» **BRIEF**:
Set down word for word the lines that begin the entries and run through the line containing "POTCAR, in this". Give nothing further.

» **DATA SHOWN**:
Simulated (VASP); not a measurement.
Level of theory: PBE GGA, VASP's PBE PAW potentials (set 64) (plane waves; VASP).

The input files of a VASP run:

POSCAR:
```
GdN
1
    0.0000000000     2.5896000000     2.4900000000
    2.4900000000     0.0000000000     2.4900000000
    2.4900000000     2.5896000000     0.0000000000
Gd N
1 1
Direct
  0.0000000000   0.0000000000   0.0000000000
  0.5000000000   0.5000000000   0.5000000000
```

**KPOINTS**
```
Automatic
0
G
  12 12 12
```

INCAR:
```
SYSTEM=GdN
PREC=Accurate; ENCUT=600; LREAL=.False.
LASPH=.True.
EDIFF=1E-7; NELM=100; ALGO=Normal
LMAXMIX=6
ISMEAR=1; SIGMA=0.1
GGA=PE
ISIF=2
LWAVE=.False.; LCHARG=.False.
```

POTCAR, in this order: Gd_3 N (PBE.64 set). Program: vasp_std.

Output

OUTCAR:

» **PROBLEM SOLUTION**:
Simulated (VASP); not a measurement.
Level of theory: PBE GGA, VASP's PBE PAW potentials (set 64) (plane waves; VASP).

The input files of a VASP run:

POSCAR:
```
GdN
1
    0.0000000000     2.5896000000     2.4900000000
    2.4900000000     0.0000000000     2.4900000000
    2.4900000000     2.5896000000     0.0000000000
Gd N
1 1
Direct
  0.0000000000   0.0000000000   0.0000000000
  0.5000000000   0.5000000000   0.5000000000
```

**KPOINTS**
```
Automatic
0
G
  12 12 12
```

INCAR:
```
SYSTEM=GdN
PREC=Accurate; ENCUT=600; LREAL=.False.
LASPH=.True.
EDIFF=1E-7; NELM=100; ALGO=Normal
LMAXMIX=6
ISMEAR=1; SIGMA=0.1
GGA=PE
ISIF=2
LWAVE=.False.; LCHARG=.False.
```

POTCAR, in this order: Gd_3 N (PBE.64 set). Program: vasp_std.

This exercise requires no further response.